- WORK REQUEST
Transcribe exactly each line of the entries, from the opening line to the line with "POTCAR, in this", with both of those lines included.

- INFORMATION PROVIDED
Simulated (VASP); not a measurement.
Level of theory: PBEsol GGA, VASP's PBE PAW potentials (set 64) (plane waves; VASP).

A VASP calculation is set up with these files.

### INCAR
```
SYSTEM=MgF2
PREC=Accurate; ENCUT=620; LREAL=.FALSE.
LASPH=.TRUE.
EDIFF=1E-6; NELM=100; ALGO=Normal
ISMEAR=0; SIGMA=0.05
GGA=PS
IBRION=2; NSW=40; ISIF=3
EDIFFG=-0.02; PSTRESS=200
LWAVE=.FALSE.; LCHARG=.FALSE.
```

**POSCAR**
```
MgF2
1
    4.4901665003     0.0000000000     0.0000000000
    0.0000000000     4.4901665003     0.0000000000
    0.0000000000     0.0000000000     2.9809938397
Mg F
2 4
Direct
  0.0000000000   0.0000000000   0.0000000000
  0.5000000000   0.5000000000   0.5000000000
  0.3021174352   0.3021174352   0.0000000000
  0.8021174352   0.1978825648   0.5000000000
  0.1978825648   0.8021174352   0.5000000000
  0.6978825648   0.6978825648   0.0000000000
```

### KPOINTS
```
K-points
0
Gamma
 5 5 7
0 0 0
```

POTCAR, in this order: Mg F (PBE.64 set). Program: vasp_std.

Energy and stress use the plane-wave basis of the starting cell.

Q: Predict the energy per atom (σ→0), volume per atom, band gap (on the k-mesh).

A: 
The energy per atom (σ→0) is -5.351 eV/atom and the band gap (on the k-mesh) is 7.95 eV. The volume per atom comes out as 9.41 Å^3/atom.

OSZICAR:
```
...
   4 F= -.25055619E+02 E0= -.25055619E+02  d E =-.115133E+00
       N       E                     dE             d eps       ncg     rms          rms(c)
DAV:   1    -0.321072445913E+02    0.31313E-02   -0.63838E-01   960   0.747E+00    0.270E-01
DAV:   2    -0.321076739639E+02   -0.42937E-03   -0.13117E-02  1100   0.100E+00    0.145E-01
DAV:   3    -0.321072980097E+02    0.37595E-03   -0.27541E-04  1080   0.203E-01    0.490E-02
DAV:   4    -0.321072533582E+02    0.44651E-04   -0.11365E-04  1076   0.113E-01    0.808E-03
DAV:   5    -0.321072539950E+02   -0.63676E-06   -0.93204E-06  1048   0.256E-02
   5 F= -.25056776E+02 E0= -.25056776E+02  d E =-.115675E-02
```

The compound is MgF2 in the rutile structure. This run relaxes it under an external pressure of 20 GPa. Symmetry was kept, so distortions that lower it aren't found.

- TASK RESULT
Simulated (VASP); not a measurement.
Level of theory: PBEsol GGA, VASP's PBE PAW potentials (set 64) (plane waves; VASP).

A VASP calculation is set up with these files.

### INCAR
```
SYSTEM=MgF2
PREC=Accurate; ENCUT=620; LREAL=.FALSE.
LASPH=.TRUE.
EDIFF=1E-6; NELM=100; ALGO=Normal
ISMEAR=0; SIGMA=0.05
GGA=PS
IBRION=2; NSW=40; ISIF=3
EDIFFG=-0.02; PSTRESS=200
LWAVE=.FALSE.; LCHARG=.FALSE.
```

**POSCAR**
```
MgF2
1
    4.4901665003     0.0000000000     0.0000000000
    0.0000000000     4.4901665003     0.0000000000
    0.0000000000     0.0000000000     2.9809938397
Mg F
2 4
Direct
  0.0000000000   0.0000000000   0.0000000000
  0.5000000000   0.5000000000   0.5000000000
  0.3021174352   0.3021174352   0.0000000000
  0.8021174352   0.1978825648   0.5000000000
  0.1978825648   0.8021174352   0.5000000000
  0.6978825648   0.6978825648   0.0000000000
```

### KPOINTS
```
K-points
0
Gamma
 5 5 7
0 0 0
```

POTCAR, in this order: Mg F (PBE.64 set). Program: vasp_std.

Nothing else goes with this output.